(Action item) Provide an exact reproduction of every entry.

START Entries supplied

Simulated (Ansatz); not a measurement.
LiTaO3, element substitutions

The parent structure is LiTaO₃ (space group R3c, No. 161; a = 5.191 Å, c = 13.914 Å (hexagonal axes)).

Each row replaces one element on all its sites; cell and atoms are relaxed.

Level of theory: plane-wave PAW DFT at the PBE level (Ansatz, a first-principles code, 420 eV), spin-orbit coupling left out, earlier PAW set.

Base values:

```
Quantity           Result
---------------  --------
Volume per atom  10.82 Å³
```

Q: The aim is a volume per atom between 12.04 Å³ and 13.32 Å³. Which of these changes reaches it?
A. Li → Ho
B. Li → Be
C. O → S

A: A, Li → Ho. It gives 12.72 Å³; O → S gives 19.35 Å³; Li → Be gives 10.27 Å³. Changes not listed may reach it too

END Entries supplied

(Written reply)
Simulated (Ansatz); not a measurement.
LiTaO3, element substitutions

The parent structure is LiTaO₃ (space group R3c, No. 161; a = 5.191 Å, c = 13.914 Å (hexagonal axes)).

Each row replaces one element on all its sites; cell and atoms are relaxed.

Level of theory: plane-wave PAW DFT at the PBE level (Ansatz, a first-principles code, 420 eV), spin-orbit coupling left out, earlier PAW set.

Base values:

```
Quantity           Result
---------------  --------
Volume per atom  10.82 Å³
```

Q: The aim is a volume per atom between 12.04 Å³ and 13.32 Å³. Which of these changes reaches it?
A. Li → Ho
B. Li → Be
C. O → S

A: A, Li → Ho. It gives 12.72 Å³; O → S gives 19.35 Å³; Li → Be gives 10.27 Å³. Changes not listed may reach it too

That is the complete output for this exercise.